» **Assignment**: Copy word for word the lines from the start of the records through the line that contains "the same quantities?", both included.

» **Dataset excerpts**:
- - - -
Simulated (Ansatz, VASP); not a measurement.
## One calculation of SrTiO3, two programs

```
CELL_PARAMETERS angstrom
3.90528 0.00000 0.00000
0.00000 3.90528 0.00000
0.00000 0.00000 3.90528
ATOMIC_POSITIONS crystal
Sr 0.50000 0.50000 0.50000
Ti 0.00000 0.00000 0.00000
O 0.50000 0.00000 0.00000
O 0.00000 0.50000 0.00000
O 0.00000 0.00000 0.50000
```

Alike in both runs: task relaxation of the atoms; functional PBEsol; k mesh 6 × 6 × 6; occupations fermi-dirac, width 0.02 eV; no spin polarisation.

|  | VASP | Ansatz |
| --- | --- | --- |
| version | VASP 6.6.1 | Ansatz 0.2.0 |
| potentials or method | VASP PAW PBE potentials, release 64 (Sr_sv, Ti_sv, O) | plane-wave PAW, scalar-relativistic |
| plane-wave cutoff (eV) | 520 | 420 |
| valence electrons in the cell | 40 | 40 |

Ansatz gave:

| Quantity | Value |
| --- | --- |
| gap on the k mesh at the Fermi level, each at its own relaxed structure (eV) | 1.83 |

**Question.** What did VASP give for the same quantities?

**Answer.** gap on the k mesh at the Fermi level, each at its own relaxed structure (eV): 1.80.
- - - -

» **Problem solution**:
Simulated (Ansatz, VASP); not a measurement.
## One calculation of SrTiO3, two programs

```
CELL_PARAMETERS angstrom
3.90528 0.00000 0.00000
0.00000 3.90528 0.00000
0.00000 0.00000 3.90528
ATOMIC_POSITIONS crystal
Sr 0.50000 0.50000 0.50000
Ti 0.00000 0.00000 0.00000
O 0.50000 0.00000 0.00000
O 0.00000 0.50000 0.00000
O 0.00000 0.00000 0.50000
```

Alike in both runs: task relaxation of the atoms; functional PBEsol; k mesh 6 × 6 × 6; occupations fermi-dirac, width 0.02 eV; no spin polarisation.

|  | VASP | Ansatz |
| --- | --- | --- |
| version | VASP 6.6.1 | Ansatz 0.2.0 |
| potentials or method | VASP PAW PBE potentials, release 64 (Sr_sv, Ti_sv, O) | plane-wave PAW, scalar-relativistic |
| plane-wave cutoff (eV) | 520 | 420 |
| valence electrons in the cell | 40 | 40 |

Ansatz gave:

| Quantity | Value |
| --- | --- |
| gap on the k mesh at the Fermi level, each at its own relaxed structure (eV) | 1.83 |

**Question.** What did VASP give for the same quantities?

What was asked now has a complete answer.